### Work item
Your answer should consist solely of the lines from the first line of the data through the line with "Calculated with Ansatz", each reproduced exactly.

### Recorded data
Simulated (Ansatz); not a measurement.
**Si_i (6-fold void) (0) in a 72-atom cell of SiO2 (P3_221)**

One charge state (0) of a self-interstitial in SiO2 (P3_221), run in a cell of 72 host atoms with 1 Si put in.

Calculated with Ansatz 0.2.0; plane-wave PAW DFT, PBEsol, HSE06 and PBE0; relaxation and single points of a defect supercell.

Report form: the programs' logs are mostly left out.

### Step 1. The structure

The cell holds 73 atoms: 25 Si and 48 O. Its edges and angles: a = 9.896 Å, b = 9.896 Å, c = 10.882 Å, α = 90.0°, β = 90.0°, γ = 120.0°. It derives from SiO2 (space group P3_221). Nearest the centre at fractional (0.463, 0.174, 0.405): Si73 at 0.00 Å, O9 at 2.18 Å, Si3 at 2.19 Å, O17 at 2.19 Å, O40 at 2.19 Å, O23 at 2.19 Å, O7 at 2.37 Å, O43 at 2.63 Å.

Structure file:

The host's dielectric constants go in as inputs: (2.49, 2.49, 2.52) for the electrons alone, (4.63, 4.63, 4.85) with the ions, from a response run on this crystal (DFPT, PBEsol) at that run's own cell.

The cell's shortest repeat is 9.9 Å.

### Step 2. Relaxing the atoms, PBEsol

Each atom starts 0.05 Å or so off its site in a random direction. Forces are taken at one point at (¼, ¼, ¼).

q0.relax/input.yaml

### Answer section
Simulated (Ansatz); not a measurement.
**Si_i (6-fold void) (0) in a 72-atom cell of SiO2 (P3_221)**

One charge state (0) of a self-interstitial in SiO2 (P3_221), run in a cell of 72 host atoms with 1 Si put in.

Calculated with Ansatz 0.2.0; plane-wave PAW DFT, PBEsol, HSE06 and PBE0; relaxation and single points of a defect supercell.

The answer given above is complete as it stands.